§ Listed entries:
▼▼▼
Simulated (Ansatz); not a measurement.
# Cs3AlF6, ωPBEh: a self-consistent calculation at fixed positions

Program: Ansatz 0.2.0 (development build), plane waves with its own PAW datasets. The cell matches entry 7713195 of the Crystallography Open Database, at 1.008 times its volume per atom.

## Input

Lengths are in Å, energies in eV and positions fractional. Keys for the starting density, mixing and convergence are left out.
▲▲▲

§ Work order: Reproduce only the lines from the top of the material through the one bearing "# Cs3AlF6, ωPBEh: a", each exactly as it stands.

§ Exercise output:
Simulated (Ansatz); not a measurement.
# Cs3AlF6, ωPBEh: a self-consistent calculation at fixed positions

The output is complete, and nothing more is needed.